_ACTION ITEM_: Look below for the line containing "GaFe (P-6m2); volume scaled by 0.9."; from there through the line containing "The reference geometry", both lines included, please set down each line exactly and nothing else.

_DATA SECTION_:
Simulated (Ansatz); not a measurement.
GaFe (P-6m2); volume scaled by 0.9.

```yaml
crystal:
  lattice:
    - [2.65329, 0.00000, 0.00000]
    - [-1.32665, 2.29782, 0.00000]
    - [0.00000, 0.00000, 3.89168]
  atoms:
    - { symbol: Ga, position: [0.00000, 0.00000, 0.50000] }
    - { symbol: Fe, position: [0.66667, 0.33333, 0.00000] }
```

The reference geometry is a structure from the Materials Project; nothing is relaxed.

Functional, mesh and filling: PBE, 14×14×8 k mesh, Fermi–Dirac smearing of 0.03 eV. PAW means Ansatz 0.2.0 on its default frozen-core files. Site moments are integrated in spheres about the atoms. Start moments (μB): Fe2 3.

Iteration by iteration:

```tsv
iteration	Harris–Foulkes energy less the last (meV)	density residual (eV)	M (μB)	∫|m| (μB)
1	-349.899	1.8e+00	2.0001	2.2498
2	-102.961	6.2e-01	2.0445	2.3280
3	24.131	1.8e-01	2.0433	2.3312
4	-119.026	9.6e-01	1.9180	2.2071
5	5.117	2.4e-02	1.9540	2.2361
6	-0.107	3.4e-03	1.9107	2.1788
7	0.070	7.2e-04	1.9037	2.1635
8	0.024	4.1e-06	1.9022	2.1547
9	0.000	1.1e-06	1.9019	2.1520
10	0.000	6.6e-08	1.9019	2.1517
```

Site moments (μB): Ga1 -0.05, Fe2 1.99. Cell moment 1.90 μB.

_REPLY_:
GaFe (P-6m2); volume scaled by 0.9.

```yaml
crystal:
  lattice:
    - [2.65329, 0.00000, 0.00000]
    - [-1.32665, 2.29782, 0.00000]
    - [0.00000, 0.00000, 3.89168]
  atoms:
    - { symbol: Ga, position: [0.00000, 0.00000, 0.50000] }
    - { symbol: Fe, position: [0.66667, 0.33333, 0.00000] }
```

The reference geometry is a structure from the Materials Project; nothing is relaxed.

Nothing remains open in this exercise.